> [Assignment]:
Exactly the lines starting at the line containing "Solution. 1.099 eV" and ending at the line containing "x+y | 2 | -0.965 | 0.43 |" are to be written out from the listing below, both included.

> [Data extracts]:
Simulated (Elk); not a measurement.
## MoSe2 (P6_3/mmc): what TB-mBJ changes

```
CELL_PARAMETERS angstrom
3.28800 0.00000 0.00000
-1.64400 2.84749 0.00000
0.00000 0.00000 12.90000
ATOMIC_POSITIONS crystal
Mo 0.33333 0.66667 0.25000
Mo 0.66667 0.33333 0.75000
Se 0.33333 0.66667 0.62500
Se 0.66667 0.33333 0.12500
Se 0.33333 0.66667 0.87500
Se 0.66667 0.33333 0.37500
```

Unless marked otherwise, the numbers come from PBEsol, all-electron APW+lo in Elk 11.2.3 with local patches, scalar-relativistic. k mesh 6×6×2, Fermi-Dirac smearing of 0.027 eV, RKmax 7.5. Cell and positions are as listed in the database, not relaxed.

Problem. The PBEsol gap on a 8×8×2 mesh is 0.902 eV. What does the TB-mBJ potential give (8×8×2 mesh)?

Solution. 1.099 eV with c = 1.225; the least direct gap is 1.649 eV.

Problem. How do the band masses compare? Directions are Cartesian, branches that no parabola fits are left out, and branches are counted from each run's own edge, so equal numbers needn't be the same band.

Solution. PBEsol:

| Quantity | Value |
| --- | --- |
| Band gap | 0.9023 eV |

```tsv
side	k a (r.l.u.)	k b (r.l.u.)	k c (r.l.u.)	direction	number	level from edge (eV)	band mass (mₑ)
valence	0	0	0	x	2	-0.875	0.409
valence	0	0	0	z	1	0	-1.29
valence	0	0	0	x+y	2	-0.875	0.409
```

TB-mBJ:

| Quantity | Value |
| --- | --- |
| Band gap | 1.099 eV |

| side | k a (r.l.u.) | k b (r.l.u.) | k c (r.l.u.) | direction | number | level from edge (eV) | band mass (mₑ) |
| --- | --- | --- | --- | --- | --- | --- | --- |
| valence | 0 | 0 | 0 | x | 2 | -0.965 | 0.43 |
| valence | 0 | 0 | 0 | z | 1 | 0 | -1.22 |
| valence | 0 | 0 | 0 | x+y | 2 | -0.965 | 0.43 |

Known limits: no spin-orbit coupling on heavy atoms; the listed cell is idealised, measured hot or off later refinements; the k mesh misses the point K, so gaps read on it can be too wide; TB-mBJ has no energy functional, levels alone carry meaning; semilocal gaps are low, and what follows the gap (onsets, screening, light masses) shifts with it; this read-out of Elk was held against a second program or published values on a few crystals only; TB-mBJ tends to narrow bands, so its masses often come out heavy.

> [Solution]:
Solution. 1.099 eV with c = 1.225; the least direct gap is 1.649 eV.

Problem. How do the band masses compare? Directions are Cartesian, branches that no parabola fits are left out, and branches are counted from each run's own edge, so equal numbers needn't be the same band.

Solution. PBEsol:

| Quantity | Value |
| --- | --- |
| Band gap | 0.9023 eV |

```tsv
side	k a (r.l.u.)	k b (r.l.u.)	k c (r.l.u.)	direction	number	level from edge (eV)	band mass (mₑ)
valence	0	0	0	x	2	-0.875	0.409
valence	0	0	0	z	1	0	-1.29
valence	0	0	0	x+y	2	-0.875	0.409
```

TB-mBJ:

| Quantity | Value |
| --- | --- |
| Band gap | 1.099 eV |

| side | k a (r.l.u.) | k b (r.l.u.) | k c (r.l.u.) | direction | number | level from edge (eV) | band mass (mₑ) |
| --- | --- | --- | --- | --- | --- | --- | --- |
| valence | 0 | 0 | 0 | x | 2 | -0.965 | 0.43 |
| valence | 0 | 0 | 0 | z | 1 | 0 | -1.22 |
| valence | 0 | 0 | 0 | x+y | 2 | -0.965 | 0.43 |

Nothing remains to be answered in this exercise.